### ASSIGNED TASK
Give back all of the records underneath exactly, with no omissions.

### DATA LISTING
######

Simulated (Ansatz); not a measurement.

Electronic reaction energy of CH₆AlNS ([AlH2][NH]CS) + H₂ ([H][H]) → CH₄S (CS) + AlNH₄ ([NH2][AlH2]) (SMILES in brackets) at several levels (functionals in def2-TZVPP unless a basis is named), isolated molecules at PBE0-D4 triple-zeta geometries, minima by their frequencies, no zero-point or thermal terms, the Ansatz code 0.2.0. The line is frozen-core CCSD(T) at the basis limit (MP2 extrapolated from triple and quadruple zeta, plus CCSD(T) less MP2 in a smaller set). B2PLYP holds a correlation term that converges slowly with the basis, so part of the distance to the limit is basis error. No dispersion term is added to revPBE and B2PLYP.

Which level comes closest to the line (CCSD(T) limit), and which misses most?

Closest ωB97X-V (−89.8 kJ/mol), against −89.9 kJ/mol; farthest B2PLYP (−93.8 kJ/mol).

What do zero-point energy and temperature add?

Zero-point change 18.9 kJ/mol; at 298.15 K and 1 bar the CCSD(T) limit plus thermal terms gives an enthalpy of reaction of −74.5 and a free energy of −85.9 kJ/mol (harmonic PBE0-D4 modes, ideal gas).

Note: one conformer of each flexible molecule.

######

### RESPONSE BOX
Simulated (Ansatz); not a measurement.

Electronic reaction energy of CH₆AlNS ([AlH2][NH]CS) + H₂ ([H][H]) → CH₄S (CS) + AlNH₄ ([NH2][AlH2]) (SMILES in brackets) at several levels (functionals in def2-TZVPP unless a basis is named), isolated molecules at PBE0-D4 triple-zeta geometries, minima by their frequencies, no zero-point or thermal terms, the Ansatz code 0.2.0. The line is frozen-core CCSD(T) at the basis limit (MP2 extrapolated from triple and quadruple zeta, plus CCSD(T) less MP2 in a smaller set). B2PLYP holds a correlation term that converges slowly with the basis, so part of the distance to the limit is basis error. No dispersion term is added to revPBE and B2PLYP.

Which level comes closest to the line (CCSD(T) limit), and which misses most?

Closest ωB97X-V (−89.8 kJ/mol), against −89.9 kJ/mol; farthest B2PLYP (−93.8 kJ/mol).

What do zero-point energy and temperature add?

Zero-point change 18.9 kJ/mol; at 298.15 K and 1 bar the CCSD(T) limit plus thermal terms gives an enthalpy of reaction of −74.5 and a free energy of −85.9 kJ/mol (harmonic PBE0-D4 modes, ideal gas).

Note: one conformer of each flexible molecule.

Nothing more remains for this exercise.